*ACTION ITEM:* Reproduce the records exactly through the line with "Frames of a".

*GIVEN ENTRIES:*
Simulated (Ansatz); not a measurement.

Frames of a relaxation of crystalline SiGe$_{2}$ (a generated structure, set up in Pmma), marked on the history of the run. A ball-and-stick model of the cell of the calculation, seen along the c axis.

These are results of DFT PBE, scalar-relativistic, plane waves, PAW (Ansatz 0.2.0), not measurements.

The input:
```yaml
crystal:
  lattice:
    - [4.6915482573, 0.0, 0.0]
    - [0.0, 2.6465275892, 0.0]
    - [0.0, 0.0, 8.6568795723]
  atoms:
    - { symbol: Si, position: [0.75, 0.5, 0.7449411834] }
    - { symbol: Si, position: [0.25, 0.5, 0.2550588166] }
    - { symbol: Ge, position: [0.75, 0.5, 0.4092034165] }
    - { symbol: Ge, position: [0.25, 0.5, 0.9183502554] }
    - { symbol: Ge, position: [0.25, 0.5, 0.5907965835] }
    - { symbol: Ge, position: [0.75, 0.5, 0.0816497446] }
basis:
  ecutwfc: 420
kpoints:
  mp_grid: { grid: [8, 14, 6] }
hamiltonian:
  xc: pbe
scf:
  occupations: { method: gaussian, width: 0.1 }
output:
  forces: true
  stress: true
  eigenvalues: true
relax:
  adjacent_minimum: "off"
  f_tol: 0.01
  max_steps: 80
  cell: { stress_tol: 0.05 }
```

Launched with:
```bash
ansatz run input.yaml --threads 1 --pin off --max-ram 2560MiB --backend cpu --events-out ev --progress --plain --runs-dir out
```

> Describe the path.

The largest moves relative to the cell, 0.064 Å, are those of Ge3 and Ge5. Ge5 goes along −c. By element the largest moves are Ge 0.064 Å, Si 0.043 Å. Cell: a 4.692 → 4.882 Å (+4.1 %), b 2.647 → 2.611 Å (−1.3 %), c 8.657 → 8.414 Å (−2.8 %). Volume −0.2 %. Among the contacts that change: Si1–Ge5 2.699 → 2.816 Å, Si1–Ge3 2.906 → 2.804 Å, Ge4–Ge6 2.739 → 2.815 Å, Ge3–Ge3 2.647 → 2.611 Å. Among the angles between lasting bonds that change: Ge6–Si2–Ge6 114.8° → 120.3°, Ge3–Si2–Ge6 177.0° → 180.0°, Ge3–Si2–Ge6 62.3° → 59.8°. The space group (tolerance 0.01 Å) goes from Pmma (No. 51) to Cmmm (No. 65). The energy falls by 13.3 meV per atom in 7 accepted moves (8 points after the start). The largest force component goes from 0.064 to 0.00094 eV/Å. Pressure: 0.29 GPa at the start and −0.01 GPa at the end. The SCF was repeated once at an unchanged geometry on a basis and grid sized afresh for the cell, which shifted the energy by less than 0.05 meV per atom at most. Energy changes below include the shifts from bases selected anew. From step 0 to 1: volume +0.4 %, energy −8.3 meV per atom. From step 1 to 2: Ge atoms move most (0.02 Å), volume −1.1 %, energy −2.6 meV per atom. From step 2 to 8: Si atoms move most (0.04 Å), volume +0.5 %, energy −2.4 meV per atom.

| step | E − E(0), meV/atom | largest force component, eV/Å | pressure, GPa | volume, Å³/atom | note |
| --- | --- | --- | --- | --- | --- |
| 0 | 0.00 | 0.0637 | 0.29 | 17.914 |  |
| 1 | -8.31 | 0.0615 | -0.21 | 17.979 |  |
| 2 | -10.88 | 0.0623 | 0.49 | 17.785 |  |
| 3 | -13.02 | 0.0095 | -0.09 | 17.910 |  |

*WRITTEN ANSWER:*
Simulated (Ansatz); not a measurement.

Frames of a relaxation of crystalline SiGe$_{2}$ (a generated structure, set up in Pmma), marked on the history of the run. A ball-and-stick model of the cell of the calculation, seen along the c axis.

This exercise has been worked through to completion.